Work request: Lines after the one containing "TaS₂ in the" are to be omitted; print exactly each line from the start of the records up to and including it.

Given entries:
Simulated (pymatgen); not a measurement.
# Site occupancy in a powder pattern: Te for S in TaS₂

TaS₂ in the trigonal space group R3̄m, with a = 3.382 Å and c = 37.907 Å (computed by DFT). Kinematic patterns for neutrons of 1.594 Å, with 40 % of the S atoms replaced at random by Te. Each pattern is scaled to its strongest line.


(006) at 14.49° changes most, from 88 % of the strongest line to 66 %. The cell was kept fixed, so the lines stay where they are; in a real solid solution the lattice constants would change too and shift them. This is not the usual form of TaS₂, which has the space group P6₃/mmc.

Worked solution:
Simulated (pymatgen); not a measurement.
# Site occupancy in a powder pattern: Te for S in TaS₂

TaS₂ in the trigonal space group R3̄m, with a = 3.382 Å and c = 37.907 Å (computed by DFT). Kinematic patterns for neutrons of 1.594 Å, with 40 % of the S atoms replaced at random by Te. Each pattern is scaled to its strongest line.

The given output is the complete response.